» **TASK ITEM**
Print each entry below precisely as it reads.

» **RECORDS PROVIDED**
━━━━━━━━━━━━━━━━━━━━━━━━━━━━━━
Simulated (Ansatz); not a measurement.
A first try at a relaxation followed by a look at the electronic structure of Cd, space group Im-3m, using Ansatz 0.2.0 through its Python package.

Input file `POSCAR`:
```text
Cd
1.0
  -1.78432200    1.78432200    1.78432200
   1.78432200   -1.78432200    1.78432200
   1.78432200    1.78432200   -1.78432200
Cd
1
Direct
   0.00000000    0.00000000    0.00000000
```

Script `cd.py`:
━━━━━━━━━━━━━━━━━━━━━━━━━━━━━━

» **WORKED SOLUTION**
Simulated (Ansatz); not a measurement.
A first try at a relaxation followed by a look at the electronic structure of Cd, space group Im-3m, using Ansatz 0.2.0 through its Python package.

Input file `POSCAR`:
```text
Cd
1.0
  -1.78432200    1.78432200    1.78432200
   1.78432200   -1.78432200    1.78432200
   1.78432200    1.78432200   -1.78432200
Cd
1
Direct
   0.00000000    0.00000000    0.00000000
```

Script `cd.py`:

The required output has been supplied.